Information shown: Begin
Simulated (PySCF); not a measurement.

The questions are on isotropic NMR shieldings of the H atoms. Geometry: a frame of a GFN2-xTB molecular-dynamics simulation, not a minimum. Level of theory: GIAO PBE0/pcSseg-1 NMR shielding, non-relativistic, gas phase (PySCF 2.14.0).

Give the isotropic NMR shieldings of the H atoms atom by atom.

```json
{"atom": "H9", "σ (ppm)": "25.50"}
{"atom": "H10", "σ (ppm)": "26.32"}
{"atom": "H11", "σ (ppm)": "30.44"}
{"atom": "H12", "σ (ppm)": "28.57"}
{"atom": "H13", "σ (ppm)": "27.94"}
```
Information shown: End

▶ **Work item**
Please set down the whole listing above without altering a single line.

▶ **Answer box**
Simulated (PySCF); not a measurement.

The questions are on isotropic NMR shieldings of the H atoms. Geometry: a frame of a GFN2-xTB molecular-dynamics simulation, not a minimum. Level of theory: GIAO PBE0/pcSseg-1 NMR shielding, non-relativistic, gas phase (PySCF 2.14.0).

Give the isotropic NMR shieldings of the H atoms atom by atom.

```json
{"atom": "H9", "σ (ppm)": "25.50"}
{"atom": "H10", "σ (ppm)": "26.32"}
{"atom": "H11", "σ (ppm)": "30.44"}
{"atom": "H12", "σ (ppm)": "28.57"}
{"atom": "H13", "σ (ppm)": "27.94"}
```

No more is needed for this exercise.